#### REQUIREMENT:
Transcribe word for word the lines below from the line with "Coordinates optimised at" through the line with "Q: Estimate the", ends included.

★ ★ ★ ★
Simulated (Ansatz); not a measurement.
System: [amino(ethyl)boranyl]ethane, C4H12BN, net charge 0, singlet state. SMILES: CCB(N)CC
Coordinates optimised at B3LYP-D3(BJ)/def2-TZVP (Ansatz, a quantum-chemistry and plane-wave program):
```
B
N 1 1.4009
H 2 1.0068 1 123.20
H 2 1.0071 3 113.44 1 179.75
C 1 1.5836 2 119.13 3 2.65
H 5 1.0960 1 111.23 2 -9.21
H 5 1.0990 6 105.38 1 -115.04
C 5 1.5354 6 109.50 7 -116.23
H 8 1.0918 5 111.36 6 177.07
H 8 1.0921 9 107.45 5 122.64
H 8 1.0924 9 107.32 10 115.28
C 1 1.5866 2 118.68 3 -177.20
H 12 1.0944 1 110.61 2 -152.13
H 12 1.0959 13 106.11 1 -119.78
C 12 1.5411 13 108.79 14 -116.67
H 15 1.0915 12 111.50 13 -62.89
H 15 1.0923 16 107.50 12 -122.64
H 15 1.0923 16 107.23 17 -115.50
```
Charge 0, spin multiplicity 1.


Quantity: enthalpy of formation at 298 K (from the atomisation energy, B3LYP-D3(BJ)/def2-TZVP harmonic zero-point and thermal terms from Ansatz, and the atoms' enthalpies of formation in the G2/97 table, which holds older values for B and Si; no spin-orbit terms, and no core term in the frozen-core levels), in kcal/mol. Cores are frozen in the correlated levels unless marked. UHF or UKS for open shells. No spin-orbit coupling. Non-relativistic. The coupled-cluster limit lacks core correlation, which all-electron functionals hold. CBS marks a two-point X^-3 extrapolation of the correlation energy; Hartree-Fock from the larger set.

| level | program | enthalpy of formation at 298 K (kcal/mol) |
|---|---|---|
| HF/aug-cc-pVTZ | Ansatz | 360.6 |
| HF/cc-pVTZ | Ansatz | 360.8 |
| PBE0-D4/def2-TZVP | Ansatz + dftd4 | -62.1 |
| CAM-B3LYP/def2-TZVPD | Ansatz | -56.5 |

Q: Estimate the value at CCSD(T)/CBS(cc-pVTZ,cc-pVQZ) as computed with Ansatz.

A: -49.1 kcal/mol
★ ★ ★ ★

#### REPLY:
Coordinates optimised at B3LYP-D3(BJ)/def2-TZVP (Ansatz, a quantum-chemistry and plane-wave program):
```
B
N 1 1.4009
H 2 1.0068 1 123.20
H 2 1.0071 3 113.44 1 179.75
C 1 1.5836 2 119.13 3 2.65
H 5 1.0960 1 111.23 2 -9.21
H 5 1.0990 6 105.38 1 -115.04
C 5 1.5354 6 109.50 7 -116.23
H 8 1.0918 5 111.36 6 177.07
H 8 1.0921 9 107.45 5 122.64
H 8 1.0924 9 107.32 10 115.28
C 1 1.5866 2 118.68 3 -177.20
H 12 1.0944 1 110.61 2 -152.13
H 12 1.0959 13 106.11 1 -119.78
C 12 1.5411 13 108.79 14 -116.67
H 15 1.0915 12 111.50 13 -62.89
H 15 1.0923 16 107.50 12 -122.64
H 15 1.0923 16 107.23 17 -115.50
```
Charge 0, spin multiplicity 1.


Quantity: enthalpy of formation at 298 K (from the atomisation energy, B3LYP-D3(BJ)/def2-TZVP harmonic zero-point and thermal terms from Ansatz, and the atoms' enthalpies of formation in the G2/97 table, which holds older values for B and Si; no spin-orbit terms, and no core term in the frozen-core levels), in kcal/mol. Cores are frozen in the correlated levels unless marked. UHF or UKS for open shells. No spin-orbit coupling. Non-relativistic. The coupled-cluster limit lacks core correlation, which all-electron functionals hold. CBS marks a two-point X^-3 extrapolation of the correlation energy; Hartree-Fock from the larger set.

| level | program | enthalpy of formation at 298 K (kcal/mol) |
|---|---|---|
| HF/aug-cc-pVTZ | Ansatz | 360.6 |
| HF/cc-pVTZ | Ansatz | 360.8 |
| PBE0-D4/def2-TZVP | Ansatz + dftd4 | -62.1 |
| CAM-B3LYP/def2-TZVPD | Ansatz | -56.5 |

Q: Estimate the value at CCSD(T)/CBS(cc-pVTZ,cc-pVQZ) as computed with Ansatz.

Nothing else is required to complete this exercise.